## WORK TASK
All lines between the start of the listing below and the line containing "## (6) Cross-check with Ansatz", inclusive, must be repeated exactly.

## EXTRACTED DATA
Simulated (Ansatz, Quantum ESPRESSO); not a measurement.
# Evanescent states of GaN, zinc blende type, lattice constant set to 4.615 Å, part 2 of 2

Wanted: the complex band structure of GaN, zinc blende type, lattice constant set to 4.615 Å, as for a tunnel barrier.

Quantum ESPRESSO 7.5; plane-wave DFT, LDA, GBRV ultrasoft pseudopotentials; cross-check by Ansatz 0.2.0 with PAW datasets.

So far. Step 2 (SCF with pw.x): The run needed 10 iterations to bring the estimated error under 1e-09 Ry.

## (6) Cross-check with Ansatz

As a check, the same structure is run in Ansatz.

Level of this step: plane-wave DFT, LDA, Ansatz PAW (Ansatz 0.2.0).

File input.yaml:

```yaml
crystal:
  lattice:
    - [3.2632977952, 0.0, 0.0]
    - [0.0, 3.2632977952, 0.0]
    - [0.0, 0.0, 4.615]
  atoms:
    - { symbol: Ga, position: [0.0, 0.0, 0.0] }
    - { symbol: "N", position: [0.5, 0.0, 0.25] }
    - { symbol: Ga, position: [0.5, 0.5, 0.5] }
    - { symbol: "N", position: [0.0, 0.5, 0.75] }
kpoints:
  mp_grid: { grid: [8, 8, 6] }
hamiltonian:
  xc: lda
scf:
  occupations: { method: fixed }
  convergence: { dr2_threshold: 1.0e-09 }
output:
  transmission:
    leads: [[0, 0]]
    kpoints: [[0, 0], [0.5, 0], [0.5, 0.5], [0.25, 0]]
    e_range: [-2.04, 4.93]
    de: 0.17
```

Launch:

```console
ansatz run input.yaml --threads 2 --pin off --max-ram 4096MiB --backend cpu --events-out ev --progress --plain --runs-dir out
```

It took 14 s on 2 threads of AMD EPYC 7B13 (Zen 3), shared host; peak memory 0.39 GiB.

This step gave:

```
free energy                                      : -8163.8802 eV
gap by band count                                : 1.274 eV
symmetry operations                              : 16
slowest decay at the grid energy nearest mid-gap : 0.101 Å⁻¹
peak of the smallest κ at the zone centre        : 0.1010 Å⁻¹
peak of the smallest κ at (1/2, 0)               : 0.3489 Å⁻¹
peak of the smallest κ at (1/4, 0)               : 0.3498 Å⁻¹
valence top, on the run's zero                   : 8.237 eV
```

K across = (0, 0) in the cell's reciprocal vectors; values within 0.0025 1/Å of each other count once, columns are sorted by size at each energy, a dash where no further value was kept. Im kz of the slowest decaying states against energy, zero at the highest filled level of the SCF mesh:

## RESPONSE
Simulated (Ansatz, Quantum ESPRESSO); not a measurement.
# Evanescent states of GaN, zinc blende type, lattice constant set to 4.615 Å, part 2 of 2

Wanted: the complex band structure of GaN, zinc blende type, lattice constant set to 4.615 Å, as for a tunnel barrier.

Quantum ESPRESSO 7.5; plane-wave DFT, LDA, GBRV ultrasoft pseudopotentials; cross-check by Ansatz 0.2.0 with PAW datasets.

So far. Step 2 (SCF with pw.x): The run needed 10 iterations to bring the estimated error under 1e-09 Ry.

## (6) Cross-check with Ansatz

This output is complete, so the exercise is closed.